### Entries provided
•••••
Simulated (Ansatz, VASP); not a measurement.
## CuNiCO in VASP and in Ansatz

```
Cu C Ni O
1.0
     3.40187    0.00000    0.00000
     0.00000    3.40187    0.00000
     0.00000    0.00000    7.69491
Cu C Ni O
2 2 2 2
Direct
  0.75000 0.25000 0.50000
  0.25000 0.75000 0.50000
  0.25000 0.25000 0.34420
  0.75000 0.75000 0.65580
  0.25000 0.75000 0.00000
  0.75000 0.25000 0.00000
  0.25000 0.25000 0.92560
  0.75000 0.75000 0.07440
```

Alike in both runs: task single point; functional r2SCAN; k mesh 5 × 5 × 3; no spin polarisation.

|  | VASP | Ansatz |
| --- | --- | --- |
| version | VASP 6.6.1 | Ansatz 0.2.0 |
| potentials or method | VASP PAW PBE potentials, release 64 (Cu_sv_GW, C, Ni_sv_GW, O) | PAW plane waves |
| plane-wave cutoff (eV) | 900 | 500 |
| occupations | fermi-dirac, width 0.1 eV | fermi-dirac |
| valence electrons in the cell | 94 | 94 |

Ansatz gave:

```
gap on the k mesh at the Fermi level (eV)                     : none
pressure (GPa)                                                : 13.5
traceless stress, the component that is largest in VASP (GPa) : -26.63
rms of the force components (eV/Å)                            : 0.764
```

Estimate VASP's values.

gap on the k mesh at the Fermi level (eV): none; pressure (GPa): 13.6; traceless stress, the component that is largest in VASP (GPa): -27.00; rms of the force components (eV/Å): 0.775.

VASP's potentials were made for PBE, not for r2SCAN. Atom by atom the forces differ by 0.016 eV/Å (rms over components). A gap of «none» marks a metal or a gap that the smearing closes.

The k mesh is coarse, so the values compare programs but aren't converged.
•••••

### Work instruction
Restate the listing exactly, starting at its first line and ending at the line where "eV | fermi-dirac |" occurs; include both and no other lines.

### Problem solution
Simulated (Ansatz, VASP); not a measurement.
## CuNiCO in VASP and in Ansatz

```
Cu C Ni O
1.0
     3.40187    0.00000    0.00000
     0.00000    3.40187    0.00000
     0.00000    0.00000    7.69491
Cu C Ni O
2 2 2 2
Direct
  0.75000 0.25000 0.50000
  0.25000 0.75000 0.50000
  0.25000 0.25000 0.34420
  0.75000 0.75000 0.65580
  0.25000 0.75000 0.00000
  0.75000 0.25000 0.00000
  0.25000 0.25000 0.92560
  0.75000 0.75000 0.07440
```

Alike in both runs: task single point; functional r2SCAN; k mesh 5 × 5 × 3; no spin polarisation.

|  | VASP | Ansatz |
| --- | --- | --- |
| version | VASP 6.6.1 | Ansatz 0.2.0 |
| potentials or method | VASP PAW PBE potentials, release 64 (Cu_sv_GW, C, Ni_sv_GW, O) | PAW plane waves |
| plane-wave cutoff (eV) | 900 | 500 |
| occupations | fermi-dirac, width 0.1 eV | fermi-dirac |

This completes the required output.